### [Data provided]
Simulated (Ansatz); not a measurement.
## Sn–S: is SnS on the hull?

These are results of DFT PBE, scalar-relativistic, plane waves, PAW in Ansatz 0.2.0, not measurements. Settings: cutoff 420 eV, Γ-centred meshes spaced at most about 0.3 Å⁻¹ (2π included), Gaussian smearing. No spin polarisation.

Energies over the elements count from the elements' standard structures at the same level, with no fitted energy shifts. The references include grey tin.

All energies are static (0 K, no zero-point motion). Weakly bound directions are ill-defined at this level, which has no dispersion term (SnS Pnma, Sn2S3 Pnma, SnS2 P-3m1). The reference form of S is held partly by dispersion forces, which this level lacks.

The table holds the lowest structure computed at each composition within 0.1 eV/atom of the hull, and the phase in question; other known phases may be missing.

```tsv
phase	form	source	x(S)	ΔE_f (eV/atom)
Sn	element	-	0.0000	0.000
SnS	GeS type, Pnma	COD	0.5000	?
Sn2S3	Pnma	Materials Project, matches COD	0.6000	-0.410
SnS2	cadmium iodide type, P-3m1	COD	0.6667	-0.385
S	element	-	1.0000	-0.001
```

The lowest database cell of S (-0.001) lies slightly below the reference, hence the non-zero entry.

### [Brief]
Set down the whole listing exactly.

### [Written response]
Simulated (Ansatz); not a measurement.
## Sn–S: is SnS on the hull?

These are results of DFT PBE, scalar-relativistic, plane waves, PAW in Ansatz 0.2.0, not measurements. Settings: cutoff 420 eV, Γ-centred meshes spaced at most about 0.3 Å⁻¹ (2π included), Gaussian smearing. No spin polarisation.

Energies over the elements count from the elements' standard structures at the same level, with no fitted energy shifts. The references include grey tin.

All energies are static (0 K, no zero-point motion). Weakly bound directions are ill-defined at this level, which has no dispersion term (SnS Pnma, Sn2S3 Pnma, SnS2 P-3m1). The reference form of S is held partly by dispersion forces, which this level lacks.

The table holds the lowest structure computed at each composition within 0.1 eV/atom of the hull, and the phase in question; other known phases may be missing.

```tsv
phase	form	source	x(S)	ΔE_f (eV/atom)
Sn	element	-	0.0000	0.000
SnS	GeS type, Pnma	COD	0.5000	?
Sn2S3	Pnma	Materials Project, matches COD	0.6000	-0.410
SnS2	cadmium iodide type, P-3m1	COD	0.6667	-0.385
S	element	-	1.0000	-0.001
```

The lowest database cell of S (-0.001) lies slightly below the reference, hence the non-zero entry.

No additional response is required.